Recreate the entire listing that appears below, exactly.

┌─ Records shown

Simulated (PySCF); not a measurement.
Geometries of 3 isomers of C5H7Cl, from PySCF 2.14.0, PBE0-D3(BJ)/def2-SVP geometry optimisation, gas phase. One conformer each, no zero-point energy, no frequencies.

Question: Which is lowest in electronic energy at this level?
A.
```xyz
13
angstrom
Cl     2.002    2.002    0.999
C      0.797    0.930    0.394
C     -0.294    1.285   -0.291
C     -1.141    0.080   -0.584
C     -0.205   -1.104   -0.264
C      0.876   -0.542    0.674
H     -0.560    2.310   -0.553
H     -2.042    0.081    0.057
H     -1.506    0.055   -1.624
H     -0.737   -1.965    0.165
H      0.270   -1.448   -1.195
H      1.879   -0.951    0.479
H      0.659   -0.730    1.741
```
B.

└─

• Exercise answer:
Simulated (PySCF); not a measurement.
Geometries of 3 isomers of C5H7Cl, from PySCF 2.14.0, PBE0-D3(BJ)/def2-SVP geometry optimisation, gas phase. One conformer each, no zero-point energy, no frequencies.

Question: Which is lowest in electronic energy at this level?
A.
```xyz
13
angstrom
Cl     2.002    2.002    0.999
C      0.797    0.930    0.394
C     -0.294    1.285   -0.291
C     -1.141    0.080   -0.584
C     -0.205   -1.104   -0.264
C      0.876   -0.542    0.674
H     -0.560    2.310   -0.553
H     -2.042    0.081    0.057
H     -1.506    0.055   -1.624
H     -0.737   -1.965    0.165
H      0.270   -1.448   -1.195
H      1.879   -0.951    0.479
H      0.659   -0.730    1.741
```
B.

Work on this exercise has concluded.